[[ Raw data, beginning ]]

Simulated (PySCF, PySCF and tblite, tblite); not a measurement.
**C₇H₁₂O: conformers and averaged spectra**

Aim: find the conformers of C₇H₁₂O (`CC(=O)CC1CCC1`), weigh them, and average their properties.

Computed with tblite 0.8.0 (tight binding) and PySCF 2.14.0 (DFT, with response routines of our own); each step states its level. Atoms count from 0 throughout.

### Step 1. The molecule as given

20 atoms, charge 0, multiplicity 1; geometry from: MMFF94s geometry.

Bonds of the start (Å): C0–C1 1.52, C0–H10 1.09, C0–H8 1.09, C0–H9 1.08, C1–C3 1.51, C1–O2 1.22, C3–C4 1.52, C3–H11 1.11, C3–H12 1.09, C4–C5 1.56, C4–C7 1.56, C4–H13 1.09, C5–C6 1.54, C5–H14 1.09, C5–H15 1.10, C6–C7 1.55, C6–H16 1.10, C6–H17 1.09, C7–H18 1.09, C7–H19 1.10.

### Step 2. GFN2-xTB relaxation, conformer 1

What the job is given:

[[ Raw data, end ]]

■ Work task ■
Every line of the material above must be set down again exactly.

■ Exercise output ■
Simulated (PySCF, PySCF and tblite, tblite); not a measurement.
**C₇H₁₂O: conformers and averaged spectra**

Aim: find the conformers of C₇H₁₂O (`CC(=O)CC1CCC1`), weigh them, and average their properties.

Computed with tblite 0.8.0 (tight binding) and PySCF 2.14.0 (DFT, with response routines of our own); each step states its level. Atoms count from 0 throughout.

### Step 1. The molecule as given

20 atoms, charge 0, multiplicity 1; geometry from: MMFF94s geometry.

Bonds of the start (Å): C0–C1 1.52, C0–H10 1.09, C0–H8 1.09, C0–H9 1.08, C1–C3 1.51, C1–O2 1.22, C3–C4 1.52, C3–H11 1.11, C3–H12 1.09, C4–C5 1.56, C4–C7 1.56, C4–H13 1.09, C5–C6 1.54, C5–H14 1.09, C5–H15 1.10, C6–C7 1.55, C6–H16 1.10, C6–H17 1.09, C7–H18 1.09, C7–H19 1.10.

### Step 2. GFN2-xTB relaxation, conformer 1

What the job is given:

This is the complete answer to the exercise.